________________________________________

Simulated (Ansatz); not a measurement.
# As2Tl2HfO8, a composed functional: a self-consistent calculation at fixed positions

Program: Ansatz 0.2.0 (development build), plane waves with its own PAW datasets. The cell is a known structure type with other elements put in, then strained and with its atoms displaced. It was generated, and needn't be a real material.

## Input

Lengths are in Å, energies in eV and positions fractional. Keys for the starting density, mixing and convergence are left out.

________________________________________

→ **Work request**:
Exactly as they appear, retype the lines from the start of the records through the line containing "# As2Tl2HfO8, a".

→ **Task result**:
Simulated (Ansatz); not a measurement.
# As2Tl2HfO8, a composed functional: a self-consistent calculation at fixed positions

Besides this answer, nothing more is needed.